Work item – Please output the data below exactly as given, starting at its first line and stopping after the line that contains "Wall time 29".

-- Study material follows --

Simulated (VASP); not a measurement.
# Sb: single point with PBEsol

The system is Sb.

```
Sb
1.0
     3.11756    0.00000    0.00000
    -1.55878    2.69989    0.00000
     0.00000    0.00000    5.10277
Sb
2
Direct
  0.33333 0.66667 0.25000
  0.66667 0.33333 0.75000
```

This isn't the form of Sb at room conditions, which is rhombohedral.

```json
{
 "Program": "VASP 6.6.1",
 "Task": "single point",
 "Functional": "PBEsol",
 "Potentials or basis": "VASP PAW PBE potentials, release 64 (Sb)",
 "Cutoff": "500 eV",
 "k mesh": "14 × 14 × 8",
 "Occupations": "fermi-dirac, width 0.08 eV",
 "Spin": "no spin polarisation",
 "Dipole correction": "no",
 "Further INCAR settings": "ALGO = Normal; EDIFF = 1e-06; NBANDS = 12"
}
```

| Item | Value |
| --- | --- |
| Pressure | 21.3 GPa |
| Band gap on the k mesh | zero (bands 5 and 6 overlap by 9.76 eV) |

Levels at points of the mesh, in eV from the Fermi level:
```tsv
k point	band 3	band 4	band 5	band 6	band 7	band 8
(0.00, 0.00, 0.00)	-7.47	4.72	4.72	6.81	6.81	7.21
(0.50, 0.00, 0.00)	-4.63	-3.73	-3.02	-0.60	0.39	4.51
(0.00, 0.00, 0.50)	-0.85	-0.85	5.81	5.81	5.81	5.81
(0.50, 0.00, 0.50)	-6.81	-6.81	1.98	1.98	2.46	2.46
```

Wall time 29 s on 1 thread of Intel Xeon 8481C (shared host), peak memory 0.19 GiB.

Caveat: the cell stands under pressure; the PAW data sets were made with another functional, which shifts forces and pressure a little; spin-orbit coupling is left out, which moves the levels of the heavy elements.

-- Study material concluded --

Your solution –
Simulated (VASP); not a measurement.
# Sb: single point with PBEsol

The system is Sb.

```
Sb
1.0
     3.11756    0.00000    0.00000
    -1.55878    2.69989    0.00000
     0.00000    0.00000    5.10277
Sb
2
Direct
  0.33333 0.66667 0.25000
  0.66667 0.33333 0.75000
```

This isn't the form of Sb at room conditions, which is rhombohedral.

```json
{
 "Program": "VASP 6.6.1",
 "Task": "single point",
 "Functional": "PBEsol",
 "Potentials or basis": "VASP PAW PBE potentials, release 64 (Sb)",
 "Cutoff": "500 eV",
 "k mesh": "14 × 14 × 8",
 "Occupations": "fermi-dirac, width 0.08 eV",
 "Spin": "no spin polarisation",
 "Dipole correction": "no",
 "Further INCAR settings": "ALGO = Normal; EDIFF = 1e-06; NBANDS = 12"
}
```

| Item | Value |
| --- | --- |
| Pressure | 21.3 GPa |
| Band gap on the k mesh | zero (bands 5 and 6 overlap by 9.76 eV) |

Levels at points of the mesh, in eV from the Fermi level:
```tsv
k point	band 3	band 4	band 5	band 6	band 7	band 8
(0.00, 0.00, 0.00)	-7.47	4.72	4.72	6.81	6.81	7.21
(0.50, 0.00, 0.00)	-4.63	-3.73	-3.02	-0.60	0.39	4.51
(0.00, 0.00, 0.50)	-0.85	-0.85	5.81	5.81	5.81	5.81
(0.50, 0.00, 0.50)	-6.81	-6.81	1.98	1.98	2.46	2.46
```

Wall time 29 s on 1 thread of Intel Xeon 8481C (shared host), peak memory 0.19 GiB.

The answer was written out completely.